**Available data**
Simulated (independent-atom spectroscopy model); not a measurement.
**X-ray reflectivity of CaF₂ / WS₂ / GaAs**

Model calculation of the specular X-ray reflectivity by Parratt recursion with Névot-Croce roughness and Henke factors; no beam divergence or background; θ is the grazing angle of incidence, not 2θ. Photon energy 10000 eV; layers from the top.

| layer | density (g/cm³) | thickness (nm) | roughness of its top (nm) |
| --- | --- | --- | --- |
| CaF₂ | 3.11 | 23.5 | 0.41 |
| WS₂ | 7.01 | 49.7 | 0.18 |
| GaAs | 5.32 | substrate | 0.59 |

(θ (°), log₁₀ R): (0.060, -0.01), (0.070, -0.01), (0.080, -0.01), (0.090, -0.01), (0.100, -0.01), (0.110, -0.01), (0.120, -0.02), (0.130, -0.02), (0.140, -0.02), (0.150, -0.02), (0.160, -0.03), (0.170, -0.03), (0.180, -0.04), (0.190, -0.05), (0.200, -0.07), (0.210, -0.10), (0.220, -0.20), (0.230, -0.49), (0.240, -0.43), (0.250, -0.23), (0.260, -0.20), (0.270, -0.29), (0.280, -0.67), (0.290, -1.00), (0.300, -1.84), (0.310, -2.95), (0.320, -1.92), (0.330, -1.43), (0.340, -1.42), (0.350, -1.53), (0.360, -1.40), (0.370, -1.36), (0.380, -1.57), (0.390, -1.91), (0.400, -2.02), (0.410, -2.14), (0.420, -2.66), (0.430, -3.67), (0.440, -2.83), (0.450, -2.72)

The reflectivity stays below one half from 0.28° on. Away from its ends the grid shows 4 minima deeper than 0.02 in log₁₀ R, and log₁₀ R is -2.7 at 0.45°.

**Work order**
Go through the listing above and write out exactly the lines starting with the one holding "its top (nm) |" and running through the one holding "substrate | 0.59 |", ends included, and no others.

**Answer section**
| layer | density (g/cm³) | thickness (nm) | roughness of its top (nm) |
| --- | --- | --- | --- |
| CaF₂ | 3.11 | 23.5 | 0.41 |
| WS₂ | 7.01 | 49.7 | 0.18 |
| GaAs | 5.32 | substrate | 0.59 |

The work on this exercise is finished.